EXCERPTED DATA:
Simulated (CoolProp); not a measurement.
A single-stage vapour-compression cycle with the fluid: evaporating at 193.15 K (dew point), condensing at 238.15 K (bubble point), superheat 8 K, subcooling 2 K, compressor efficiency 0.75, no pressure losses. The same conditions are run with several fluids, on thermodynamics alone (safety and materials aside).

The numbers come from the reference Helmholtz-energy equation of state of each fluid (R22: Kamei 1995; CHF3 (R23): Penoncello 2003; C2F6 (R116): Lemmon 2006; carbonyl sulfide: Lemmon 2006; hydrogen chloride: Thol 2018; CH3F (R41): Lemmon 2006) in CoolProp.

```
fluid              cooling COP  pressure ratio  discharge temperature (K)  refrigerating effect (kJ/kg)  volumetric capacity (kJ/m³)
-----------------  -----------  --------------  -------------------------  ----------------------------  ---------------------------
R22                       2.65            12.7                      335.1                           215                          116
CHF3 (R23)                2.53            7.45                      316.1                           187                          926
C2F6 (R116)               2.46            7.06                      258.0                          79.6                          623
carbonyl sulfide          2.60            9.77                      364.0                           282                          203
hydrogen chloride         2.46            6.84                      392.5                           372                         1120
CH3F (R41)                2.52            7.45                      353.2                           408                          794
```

WORK ORDER: Begin at the first line of the material above. Transcribe each line exactly, ending with the line that contains "A single-stage vapour-compression".

REPLY:
Simulated (CoolProp); not a measurement.
A single-stage vapour-compression cycle with the fluid: evaporating at 193.15 K (dew point), condensing at 238.15 K (bubble point), superheat 8 K, subcooling 2 K, compressor efficiency 0.75, no pressure losses. The same conditions are run with several fluids, on thermodynamics alone (safety and materials aside).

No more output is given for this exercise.